WORK REQUEST:
In your reply, reproduce the lines from the first one below to the line containing "Alike in both", inclusive, exactly as they stand.

*** SUPPLIED ENTRIES ***

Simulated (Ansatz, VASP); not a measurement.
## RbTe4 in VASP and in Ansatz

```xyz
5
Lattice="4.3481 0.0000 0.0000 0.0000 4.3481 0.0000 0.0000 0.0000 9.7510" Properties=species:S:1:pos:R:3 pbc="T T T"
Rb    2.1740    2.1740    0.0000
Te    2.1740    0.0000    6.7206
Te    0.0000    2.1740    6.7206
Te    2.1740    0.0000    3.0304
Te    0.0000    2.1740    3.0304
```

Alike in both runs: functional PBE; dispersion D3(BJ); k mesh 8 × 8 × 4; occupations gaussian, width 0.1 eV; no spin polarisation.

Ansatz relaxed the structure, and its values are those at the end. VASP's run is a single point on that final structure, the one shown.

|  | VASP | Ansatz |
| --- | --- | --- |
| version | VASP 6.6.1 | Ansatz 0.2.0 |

*** End of SUPPLIED ENTRIES ***

WRITTEN REPLY:
Simulated (Ansatz, VASP); not a measurement.
## RbTe4 in VASP and in Ansatz

```xyz
5
Lattice="4.3481 0.0000 0.0000 0.0000 4.3481 0.0000 0.0000 0.0000 9.7510" Properties=species:S:1:pos:R:3 pbc="T T T"
Rb    2.1740    2.1740    0.0000
Te    2.1740    0.0000    6.7206
Te    0.0000    2.1740    6.7206
Te    2.1740    0.0000    3.0304
Te    0.0000    2.1740    3.0304
```

Alike in both runs: functional PBE; dispersion D3(BJ); k mesh 8 × 8 × 4; occupations gaussian, width 0.1 eV; no spin polarisation.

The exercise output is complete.